▶ **Action item**
Your answer should restate each line of the data below word for word.

○ ○ ○ ○

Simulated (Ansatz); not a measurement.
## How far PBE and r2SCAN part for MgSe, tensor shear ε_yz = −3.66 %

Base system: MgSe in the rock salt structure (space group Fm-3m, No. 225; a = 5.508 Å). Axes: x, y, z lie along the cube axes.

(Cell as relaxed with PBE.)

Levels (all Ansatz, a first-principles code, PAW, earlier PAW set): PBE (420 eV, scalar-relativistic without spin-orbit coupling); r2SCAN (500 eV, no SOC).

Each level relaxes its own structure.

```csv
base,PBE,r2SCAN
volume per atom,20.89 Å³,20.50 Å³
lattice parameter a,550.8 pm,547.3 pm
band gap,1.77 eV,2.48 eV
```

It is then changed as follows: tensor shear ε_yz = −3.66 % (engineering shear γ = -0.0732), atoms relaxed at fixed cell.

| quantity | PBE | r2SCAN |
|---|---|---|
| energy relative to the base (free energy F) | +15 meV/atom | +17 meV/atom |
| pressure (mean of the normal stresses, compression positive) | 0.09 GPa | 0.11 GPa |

○ ○ ○ ○

▶ **Written response**
Simulated (Ansatz); not a measurement.
## How far PBE and r2SCAN part for MgSe, tensor shear ε_yz = −3.66 %

Base system: MgSe in the rock salt structure (space group Fm-3m, No. 225; a = 5.508 Å). Axes: x, y, z lie along the cube axes.

(Cell as relaxed with PBE.)

Levels (all Ansatz, a first-principles code, PAW, earlier PAW set): PBE (420 eV, scalar-relativistic without spin-orbit coupling); r2SCAN (500 eV, no SOC).

Each level relaxes its own structure.

```csv
base,PBE,r2SCAN
volume per atom,20.89 Å³,20.50 Å³
lattice parameter a,550.8 pm,547.3 pm
band gap,1.77 eV,2.48 eV
```

It is then changed as follows: tensor shear ε_yz = −3.66 % (engineering shear γ = -0.0732), atoms relaxed at fixed cell.

| quantity | PBE | r2SCAN |
|---|---|---|
| energy relative to the base (free energy F) | +15 meV/atom | +17 meV/atom |
| pressure (mean of the normal stresses, compression positive) | 0.09 GPa | 0.11 GPa |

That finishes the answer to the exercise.